======== Supplied entries

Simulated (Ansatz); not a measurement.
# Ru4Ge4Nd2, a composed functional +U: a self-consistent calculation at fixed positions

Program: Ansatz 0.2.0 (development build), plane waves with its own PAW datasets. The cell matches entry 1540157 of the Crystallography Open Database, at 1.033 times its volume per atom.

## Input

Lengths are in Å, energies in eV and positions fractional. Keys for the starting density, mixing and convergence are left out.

================

• Task item: Return all the data above, unaltered and complete.

• Written response:
Simulated (Ansatz); not a measurement.
# Ru4Ge4Nd2, a composed functional +U: a self-consistent calculation at fixed positions

Program: Ansatz 0.2.0 (development build), plane waves with its own PAW datasets. The cell matches entry 1540157 of the Crystallography Open Database, at 1.033 times its volume per atom.

## Input

Lengths are in Å, energies in eV and positions fractional. Keys for the starting density, mixing and convergence are left out.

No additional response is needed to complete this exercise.